ASSIGNMENT | Everything in the listing below must be set down again exactly.

RECORDS SHOWN |
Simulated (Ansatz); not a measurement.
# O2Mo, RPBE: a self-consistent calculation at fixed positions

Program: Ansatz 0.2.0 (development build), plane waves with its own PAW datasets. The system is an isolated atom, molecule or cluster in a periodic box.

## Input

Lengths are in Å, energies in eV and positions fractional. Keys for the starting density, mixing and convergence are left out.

SOLUTION |
Simulated (Ansatz); not a measurement.
# O2Mo, RPBE: a self-consistent calculation at fixed positions

Program: Ansatz 0.2.0 (development build), plane waves with its own PAW datasets. The system is an isolated atom, molecule or cluster in a periodic box.

## Input

Lengths are in Å, energies in eV and positions fractional. Keys for the starting density, mixing and convergence are left out.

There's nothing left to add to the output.